Emit an exact copy of the lines running from the start of the records to the line containing "System: C2H8AlNO.", both included.

• **Given records**:
*** Block opens ***
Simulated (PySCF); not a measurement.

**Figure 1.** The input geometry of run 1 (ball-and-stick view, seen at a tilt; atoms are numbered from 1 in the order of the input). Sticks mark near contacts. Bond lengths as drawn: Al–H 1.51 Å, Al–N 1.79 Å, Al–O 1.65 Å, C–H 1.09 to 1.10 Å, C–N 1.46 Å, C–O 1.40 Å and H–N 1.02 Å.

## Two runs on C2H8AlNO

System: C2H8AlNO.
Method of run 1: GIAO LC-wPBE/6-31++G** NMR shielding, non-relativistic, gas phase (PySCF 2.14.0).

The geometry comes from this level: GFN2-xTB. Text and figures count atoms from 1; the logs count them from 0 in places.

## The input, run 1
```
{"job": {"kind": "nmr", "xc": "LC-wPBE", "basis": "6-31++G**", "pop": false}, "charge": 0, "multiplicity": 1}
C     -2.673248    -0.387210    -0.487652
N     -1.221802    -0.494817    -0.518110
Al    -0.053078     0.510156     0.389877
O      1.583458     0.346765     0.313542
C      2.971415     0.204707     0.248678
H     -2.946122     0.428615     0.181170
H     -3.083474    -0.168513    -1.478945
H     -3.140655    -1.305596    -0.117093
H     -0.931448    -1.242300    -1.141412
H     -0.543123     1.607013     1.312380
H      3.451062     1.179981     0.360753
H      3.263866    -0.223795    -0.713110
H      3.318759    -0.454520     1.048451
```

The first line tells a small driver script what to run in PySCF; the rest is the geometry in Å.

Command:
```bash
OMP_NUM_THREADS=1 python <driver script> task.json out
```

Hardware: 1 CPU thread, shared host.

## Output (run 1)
*** Block closes ***

• **Answer section**:
Simulated (PySCF); not a measurement.

**Figure 1.** The input geometry of run 1 (ball-and-stick view, seen at a tilt; atoms are numbered from 1 in the order of the input). Sticks mark near contacts. Bond lengths as drawn: Al–H 1.51 Å, Al–N 1.79 Å, Al–O 1.65 Å, C–H 1.09 to 1.10 Å, C–N 1.46 Å, C–O 1.40 Å and H–N 1.02 Å.

## Two runs on C2H8AlNO

System: C2H8AlNO.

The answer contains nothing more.